------------------------

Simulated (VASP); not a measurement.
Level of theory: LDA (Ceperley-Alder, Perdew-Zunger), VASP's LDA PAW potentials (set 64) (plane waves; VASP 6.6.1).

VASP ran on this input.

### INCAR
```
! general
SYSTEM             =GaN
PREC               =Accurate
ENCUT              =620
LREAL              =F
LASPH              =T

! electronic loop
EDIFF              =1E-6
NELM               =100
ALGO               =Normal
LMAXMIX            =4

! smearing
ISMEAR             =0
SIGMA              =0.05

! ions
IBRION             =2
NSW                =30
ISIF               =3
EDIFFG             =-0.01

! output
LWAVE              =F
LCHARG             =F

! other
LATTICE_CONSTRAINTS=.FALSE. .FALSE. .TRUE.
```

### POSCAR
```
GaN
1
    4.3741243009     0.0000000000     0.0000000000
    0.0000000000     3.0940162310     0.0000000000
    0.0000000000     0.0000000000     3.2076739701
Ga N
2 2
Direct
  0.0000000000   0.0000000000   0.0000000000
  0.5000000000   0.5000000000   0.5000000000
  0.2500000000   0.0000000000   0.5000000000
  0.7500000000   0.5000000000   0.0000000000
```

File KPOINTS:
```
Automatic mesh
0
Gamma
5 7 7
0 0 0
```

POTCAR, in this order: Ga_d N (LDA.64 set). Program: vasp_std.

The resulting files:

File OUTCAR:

------------------------

Using the listing above, write every line out again exactly.

■ **Your response**:
Simulated (VASP); not a measurement.
Level of theory: LDA (Ceperley-Alder, Perdew-Zunger), VASP's LDA PAW potentials (set 64) (plane waves; VASP 6.6.1).

VASP ran on this input.

### INCAR
```
! general
SYSTEM             =GaN
PREC               =Accurate
ENCUT              =620
LREAL              =F
LASPH              =T

! electronic loop
EDIFF              =1E-6
NELM               =100
ALGO               =Normal
LMAXMIX            =4

! smearing
ISMEAR             =0
SIGMA              =0.05

! ions
IBRION             =2
NSW                =30
ISIF               =3
EDIFFG             =-0.01

! output
LWAVE              =F
LCHARG             =F

! other
LATTICE_CONSTRAINTS=.FALSE. .FALSE. .TRUE.
```

### POSCAR
```
GaN
1
    4.3741243009     0.0000000000     0.0000000000
    0.0000000000     3.0940162310     0.0000000000
    0.0000000000     0.0000000000     3.2076739701
Ga N
2 2
Direct
  0.0000000000   0.0000000000   0.0000000000
  0.5000000000   0.5000000000   0.5000000000
  0.2500000000   0.0000000000   0.5000000000
  0.7500000000   0.5000000000   0.0000000000
```

File KPOINTS:
```
Automatic mesh
0
Gamma
5 7 7
0 0 0
```

POTCAR, in this order: Ga_d N (LDA.64 set). Program: vasp_std.

The resulting files:

File OUTCAR:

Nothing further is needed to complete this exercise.